= ACTIVITY =
A faithful copy is needed. Set down all of the data below exactly.

-------
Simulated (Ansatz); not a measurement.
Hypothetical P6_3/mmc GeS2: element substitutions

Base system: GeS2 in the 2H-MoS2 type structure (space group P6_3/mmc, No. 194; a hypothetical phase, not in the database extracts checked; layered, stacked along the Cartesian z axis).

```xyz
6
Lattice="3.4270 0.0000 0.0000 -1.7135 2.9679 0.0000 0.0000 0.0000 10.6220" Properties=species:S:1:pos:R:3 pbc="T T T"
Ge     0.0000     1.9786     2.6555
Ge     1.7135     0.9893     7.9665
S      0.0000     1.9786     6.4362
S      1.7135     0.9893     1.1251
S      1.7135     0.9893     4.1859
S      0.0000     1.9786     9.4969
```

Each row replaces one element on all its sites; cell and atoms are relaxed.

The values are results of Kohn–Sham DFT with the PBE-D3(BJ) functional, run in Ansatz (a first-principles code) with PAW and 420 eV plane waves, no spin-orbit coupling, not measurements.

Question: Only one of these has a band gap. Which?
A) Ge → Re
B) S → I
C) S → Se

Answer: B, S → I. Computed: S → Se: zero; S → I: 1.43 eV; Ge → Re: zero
-------

= WORKED SOLUTION =
Simulated (Ansatz); not a measurement.
Hypothetical P6_3/mmc GeS2: element substitutions

Base system: GeS2 in the 2H-MoS2 type structure (space group P6_3/mmc, No. 194; a hypothetical phase, not in the database extracts checked; layered, stacked along the Cartesian z axis).

```xyz
6
Lattice="3.4270 0.0000 0.0000 -1.7135 2.9679 0.0000 0.0000 0.0000 10.6220" Properties=species:S:1:pos:R:3 pbc="T T T"
Ge     0.0000     1.9786     2.6555
Ge     1.7135     0.9893     7.9665
S      0.0000     1.9786     6.4362
S      1.7135     0.9893     1.1251
S      1.7135     0.9893     4.1859
S      0.0000     1.9786     9.4969
```

Each row replaces one element on all its sites; cell and atoms are relaxed.

The values are results of Kohn–Sham DFT with the PBE-D3(BJ) functional, run in Ansatz (a first-principles code) with PAW and 420 eV plane waves, no spin-orbit coupling, not measurements.

Question: Only one of these has a band gap. Which?
A) Ge → Re
B) S → I
C) S → Se

Answer: B, S → I. Computed: S → Se: zero; S → I: 1.43 eV; Ge → Re: zero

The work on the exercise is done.